• ACTIVITY
Starting at the first line of the data below, repeat each line word for word up to and including the line with "Caveats: the PAW".

──────── DATA TO EXAMINE

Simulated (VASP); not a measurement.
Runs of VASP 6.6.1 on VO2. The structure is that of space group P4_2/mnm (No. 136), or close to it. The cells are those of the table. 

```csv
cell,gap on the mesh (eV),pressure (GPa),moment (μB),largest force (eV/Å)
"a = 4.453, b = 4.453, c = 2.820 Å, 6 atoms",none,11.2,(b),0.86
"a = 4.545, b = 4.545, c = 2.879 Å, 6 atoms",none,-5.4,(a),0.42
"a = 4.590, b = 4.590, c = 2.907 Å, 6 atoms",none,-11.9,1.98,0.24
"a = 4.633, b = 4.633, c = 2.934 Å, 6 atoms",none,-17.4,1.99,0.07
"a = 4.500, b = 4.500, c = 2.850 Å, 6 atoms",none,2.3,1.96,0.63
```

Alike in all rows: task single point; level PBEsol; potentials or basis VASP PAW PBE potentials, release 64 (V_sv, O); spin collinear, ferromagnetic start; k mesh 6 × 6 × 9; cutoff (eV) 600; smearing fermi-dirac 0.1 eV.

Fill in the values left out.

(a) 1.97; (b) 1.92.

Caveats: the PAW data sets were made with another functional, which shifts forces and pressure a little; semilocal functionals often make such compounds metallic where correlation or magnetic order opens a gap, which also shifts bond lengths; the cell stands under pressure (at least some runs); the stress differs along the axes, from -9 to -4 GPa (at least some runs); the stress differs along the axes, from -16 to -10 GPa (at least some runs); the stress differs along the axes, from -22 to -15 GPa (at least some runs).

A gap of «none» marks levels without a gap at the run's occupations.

────────────────

• SOLUTION
Simulated (VASP); not a measurement.
Runs of VASP 6.6.1 on VO2. The structure is that of space group P4_2/mnm (No. 136), or close to it. The cells are those of the table. 

```csv
cell,gap on the mesh (eV),pressure (GPa),moment (μB),largest force (eV/Å)
"a = 4.453, b = 4.453, c = 2.820 Å, 6 atoms",none,11.2,(b),0.86
"a = 4.545, b = 4.545, c = 2.879 Å, 6 atoms",none,-5.4,(a),0.42
"a = 4.590, b = 4.590, c = 2.907 Å, 6 atoms",none,-11.9,1.98,0.24
"a = 4.633, b = 4.633, c = 2.934 Å, 6 atoms",none,-17.4,1.99,0.07
"a = 4.500, b = 4.500, c = 2.850 Å, 6 atoms",none,2.3,1.96,0.63
```

Alike in all rows: task single point; level PBEsol; potentials or basis VASP PAW PBE potentials, release 64 (V_sv, O); spin collinear, ferromagnetic start; k mesh 6 × 6 × 9; cutoff (eV) 600; smearing fermi-dirac 0.1 eV.

Fill in the values left out.

(a) 1.97; (b) 1.92.

Caveats: the PAW data sets were made with another functional, which shifts forces and pressure a little; semilocal functionals often make such compounds metallic where correlation or magnetic order opens a gap, which also shifts bond lengths; the cell stands under pressure (at least some runs); the stress differs along the axes, from -9 to -4 GPa (at least some runs); the stress differs along the axes, from -16 to -10 GPa (at least some runs); the stress differs along the axes, from -22 to -15 GPa (at least some runs).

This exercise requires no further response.